##### Excerpted data #####
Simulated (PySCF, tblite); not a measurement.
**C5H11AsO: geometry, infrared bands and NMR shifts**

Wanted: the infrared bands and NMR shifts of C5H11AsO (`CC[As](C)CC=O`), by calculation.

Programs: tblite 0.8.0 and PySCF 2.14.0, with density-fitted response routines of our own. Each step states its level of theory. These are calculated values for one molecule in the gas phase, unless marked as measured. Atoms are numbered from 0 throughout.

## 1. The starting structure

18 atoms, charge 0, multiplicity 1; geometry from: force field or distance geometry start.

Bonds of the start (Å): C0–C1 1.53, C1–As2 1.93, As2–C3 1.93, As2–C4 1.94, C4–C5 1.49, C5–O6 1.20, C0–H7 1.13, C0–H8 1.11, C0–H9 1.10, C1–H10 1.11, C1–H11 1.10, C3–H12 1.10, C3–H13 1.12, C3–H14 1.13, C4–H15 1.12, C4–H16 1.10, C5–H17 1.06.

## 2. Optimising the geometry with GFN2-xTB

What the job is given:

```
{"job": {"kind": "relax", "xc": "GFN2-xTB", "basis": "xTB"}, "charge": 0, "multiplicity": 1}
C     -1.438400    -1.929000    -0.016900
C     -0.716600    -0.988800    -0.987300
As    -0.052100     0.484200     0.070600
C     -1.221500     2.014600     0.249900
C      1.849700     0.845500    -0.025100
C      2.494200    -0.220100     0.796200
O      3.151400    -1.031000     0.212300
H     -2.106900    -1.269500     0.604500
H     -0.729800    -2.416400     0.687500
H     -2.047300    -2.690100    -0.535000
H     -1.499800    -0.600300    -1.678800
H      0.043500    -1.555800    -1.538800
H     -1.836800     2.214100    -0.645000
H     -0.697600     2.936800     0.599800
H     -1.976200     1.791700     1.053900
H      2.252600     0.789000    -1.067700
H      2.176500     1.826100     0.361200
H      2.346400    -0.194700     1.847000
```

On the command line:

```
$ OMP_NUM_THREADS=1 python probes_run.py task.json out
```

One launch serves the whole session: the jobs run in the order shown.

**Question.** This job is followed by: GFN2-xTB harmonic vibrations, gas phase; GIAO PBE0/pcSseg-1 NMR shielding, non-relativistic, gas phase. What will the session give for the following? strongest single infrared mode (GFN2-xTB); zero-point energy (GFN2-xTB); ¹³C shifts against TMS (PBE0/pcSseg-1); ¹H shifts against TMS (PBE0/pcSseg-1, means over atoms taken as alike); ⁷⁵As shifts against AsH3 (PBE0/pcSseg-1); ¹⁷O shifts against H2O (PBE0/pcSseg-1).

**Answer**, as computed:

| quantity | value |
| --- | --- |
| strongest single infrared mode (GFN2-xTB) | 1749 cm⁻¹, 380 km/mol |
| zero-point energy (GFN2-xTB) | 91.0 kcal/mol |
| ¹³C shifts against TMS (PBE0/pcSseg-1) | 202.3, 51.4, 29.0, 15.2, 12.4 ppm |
#####

Starting with the first line of the listing, output each line exactly until you have included the one containing "Programs: tblite 0.8.0".

Simulated (PySCF, tblite); not a measurement.
**C5H11AsO: geometry, infrared bands and NMR shifts**

Wanted: the infrared bands and NMR shifts of C5H11AsO (`CC[As](C)CC=O`), by calculation.

Programs: tblite 0.8.0 and PySCF 2.14.0, with density-fitted response routines of our own. Each step states its level of theory. These are calculated values for one molecule in the gas phase, unless marked as measured. Atoms are numbered from 0 throughout.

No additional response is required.